◆ **REQUIRED ACTION**
Set down every line below, word for word.

◆ **RECORDS SUPPLIED**
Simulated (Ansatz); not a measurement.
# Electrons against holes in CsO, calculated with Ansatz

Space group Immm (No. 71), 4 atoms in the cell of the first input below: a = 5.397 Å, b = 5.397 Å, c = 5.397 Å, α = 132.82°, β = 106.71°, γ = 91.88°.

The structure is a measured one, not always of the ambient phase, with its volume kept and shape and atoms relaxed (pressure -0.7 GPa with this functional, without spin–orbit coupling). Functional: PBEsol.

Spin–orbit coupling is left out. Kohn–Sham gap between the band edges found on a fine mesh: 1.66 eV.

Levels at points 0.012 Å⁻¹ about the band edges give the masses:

◆ **RESPONSE AREA**
Simulated (Ansatz); not a measurement.
# Electrons against holes in CsO, calculated with Ansatz

Space group Immm (No. 71), 4 atoms in the cell of the first input below: a = 5.397 Å, b = 5.397 Å, c = 5.397 Å, α = 132.82°, β = 106.71°, γ = 91.88°.

The structure is a measured one, not always of the ambient phase, with its volume kept and shape and atoms relaxed (pressure -0.7 GPa with this functional, without spin–orbit coupling). Functional: PBEsol.

Spin–orbit coupling is left out. Kohn–Sham gap between the band edges found on a fine mesh: 1.66 eV.

Levels at points 0.012 Å⁻¹ about the band edges give the masses:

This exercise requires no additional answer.